◆ Data extracts
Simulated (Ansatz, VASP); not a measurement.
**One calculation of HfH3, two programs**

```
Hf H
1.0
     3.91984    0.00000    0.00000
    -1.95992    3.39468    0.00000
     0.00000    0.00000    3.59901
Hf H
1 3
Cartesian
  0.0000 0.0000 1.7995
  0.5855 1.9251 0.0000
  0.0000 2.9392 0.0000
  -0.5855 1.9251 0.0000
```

◆ Task item
All of the material above should be repeated exactly.

◆ Solution
Simulated (Ansatz, VASP); not a measurement.
**One calculation of HfH3, two programs**

```
Hf H
1.0
     3.91984    0.00000    0.00000
    -1.95992    3.39468    0.00000
     0.00000    0.00000    3.59901
Hf H
1 3
Cartesian
  0.0000 0.0000 1.7995
  0.5855 1.9251 0.0000
  0.0000 2.9392 0.0000
  -0.5855 1.9251 0.0000
```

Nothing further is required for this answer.